-------

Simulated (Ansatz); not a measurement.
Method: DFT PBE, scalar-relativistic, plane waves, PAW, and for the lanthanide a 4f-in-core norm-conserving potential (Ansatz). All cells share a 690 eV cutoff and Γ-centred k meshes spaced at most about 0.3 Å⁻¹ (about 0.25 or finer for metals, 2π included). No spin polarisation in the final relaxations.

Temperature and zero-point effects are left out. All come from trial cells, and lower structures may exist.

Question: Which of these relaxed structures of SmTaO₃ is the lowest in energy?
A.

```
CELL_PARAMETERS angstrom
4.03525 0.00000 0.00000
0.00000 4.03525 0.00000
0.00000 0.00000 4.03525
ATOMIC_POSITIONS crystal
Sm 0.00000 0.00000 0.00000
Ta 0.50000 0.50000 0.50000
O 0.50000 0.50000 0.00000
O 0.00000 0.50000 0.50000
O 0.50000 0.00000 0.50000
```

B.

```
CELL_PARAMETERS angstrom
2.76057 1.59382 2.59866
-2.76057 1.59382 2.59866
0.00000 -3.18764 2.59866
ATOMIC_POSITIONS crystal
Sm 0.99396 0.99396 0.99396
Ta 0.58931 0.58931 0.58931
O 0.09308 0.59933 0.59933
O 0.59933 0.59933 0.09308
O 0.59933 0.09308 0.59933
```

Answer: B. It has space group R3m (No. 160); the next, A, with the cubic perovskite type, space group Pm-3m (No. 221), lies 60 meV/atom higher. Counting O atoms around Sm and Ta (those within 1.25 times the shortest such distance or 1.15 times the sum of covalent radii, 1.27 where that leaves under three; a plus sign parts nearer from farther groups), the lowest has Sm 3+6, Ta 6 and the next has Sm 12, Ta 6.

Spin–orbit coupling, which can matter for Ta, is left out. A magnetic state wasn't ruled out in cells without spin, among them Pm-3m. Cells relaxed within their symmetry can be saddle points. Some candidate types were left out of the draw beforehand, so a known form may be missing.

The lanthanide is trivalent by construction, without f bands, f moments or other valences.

-------

● **Work request**: Would you quote everything above from the line containing "Answer: B. It" down to the line containing "Spin–orbit coupling, which"? Include both of those lines and nothing else.

● **Worked solution**:
Answer: B. It has space group R3m (No. 160); the next, A, with the cubic perovskite type, space group Pm-3m (No. 221), lies 60 meV/atom higher. Counting O atoms around Sm and Ta (those within 1.25 times the shortest such distance or 1.15 times the sum of covalent radii, 1.27 where that leaves under three; a plus sign parts nearer from farther groups), the lowest has Sm 3+6, Ta 6 and the next has Sm 12, Ta 6.

Spin–orbit coupling, which can matter for Ta, is left out. A magnetic state wasn't ruled out in cells without spin, among them Pm-3m. Cells relaxed within their symmetry can be saddle points. Some candidate types were left out of the draw beforehand, so a known form may be missing.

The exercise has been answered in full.